- [Brief]:
Copy out each line from the start of the material below until the line with "The largest force", that line included.

- [Provided material]:
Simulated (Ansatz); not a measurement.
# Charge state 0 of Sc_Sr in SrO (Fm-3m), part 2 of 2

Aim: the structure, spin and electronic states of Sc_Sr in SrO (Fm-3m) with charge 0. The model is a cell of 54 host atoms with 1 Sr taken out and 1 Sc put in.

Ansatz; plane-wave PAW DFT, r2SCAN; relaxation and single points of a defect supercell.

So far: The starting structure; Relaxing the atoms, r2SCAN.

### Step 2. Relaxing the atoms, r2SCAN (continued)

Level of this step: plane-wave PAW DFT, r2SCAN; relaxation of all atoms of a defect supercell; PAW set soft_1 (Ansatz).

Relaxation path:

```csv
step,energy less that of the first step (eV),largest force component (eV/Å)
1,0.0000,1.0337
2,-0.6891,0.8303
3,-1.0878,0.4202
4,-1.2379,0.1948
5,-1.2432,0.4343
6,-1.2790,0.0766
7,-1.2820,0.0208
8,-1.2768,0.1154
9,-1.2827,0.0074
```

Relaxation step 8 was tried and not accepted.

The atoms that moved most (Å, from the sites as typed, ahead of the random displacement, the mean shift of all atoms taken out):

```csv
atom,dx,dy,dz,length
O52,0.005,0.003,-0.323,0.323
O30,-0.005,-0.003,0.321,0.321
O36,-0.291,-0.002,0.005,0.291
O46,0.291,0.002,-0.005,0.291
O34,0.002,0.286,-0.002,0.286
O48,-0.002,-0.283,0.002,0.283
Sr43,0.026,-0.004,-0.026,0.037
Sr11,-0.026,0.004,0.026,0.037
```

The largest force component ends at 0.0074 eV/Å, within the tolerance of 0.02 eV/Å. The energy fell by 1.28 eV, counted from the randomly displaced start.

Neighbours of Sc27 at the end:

- [Answer space]:
Simulated (Ansatz); not a measurement.
# Charge state 0 of Sc_Sr in SrO (Fm-3m), part 2 of 2

Aim: the structure, spin and electronic states of Sc_Sr in SrO (Fm-3m) with charge 0. The model is a cell of 54 host atoms with 1 Sr taken out and 1 Sc put in.

Ansatz; plane-wave PAW DFT, r2SCAN; relaxation and single points of a defect supercell.

So far: The starting structure; Relaxing the atoms, r2SCAN.

### Step 2. Relaxing the atoms, r2SCAN (continued)

Level of this step: plane-wave PAW DFT, r2SCAN; relaxation of all atoms of a defect supercell; PAW set soft_1 (Ansatz).

Relaxation path:

```csv
step,energy less that of the first step (eV),largest force component (eV/Å)
1,0.0000,1.0337
2,-0.6891,0.8303
3,-1.0878,0.4202
4,-1.2379,0.1948
5,-1.2432,0.4343
6,-1.2790,0.0766
7,-1.2820,0.0208
8,-1.2768,0.1154
9,-1.2827,0.0074
```

Relaxation step 8 was tried and not accepted.

The atoms that moved most (Å, from the sites as typed, ahead of the random displacement, the mean shift of all atoms taken out):

```csv
atom,dx,dy,dz,length
O52,0.005,0.003,-0.323,0.323
O30,-0.005,-0.003,0.321,0.321
O36,-0.291,-0.002,0.005,0.291
O46,0.291,0.002,-0.005,0.291
O34,0.002,0.286,-0.002,0.286
O48,-0.002,-0.283,0.002,0.283
Sr43,0.026,-0.004,-0.026,0.037
Sr11,-0.026,0.004,0.026,0.037
```

The largest force component ends at 0.0074 eV/Å, within the tolerance of 0.02 eV/Å. The energy fell by 1.28 eV, counted from the randomly displaced start.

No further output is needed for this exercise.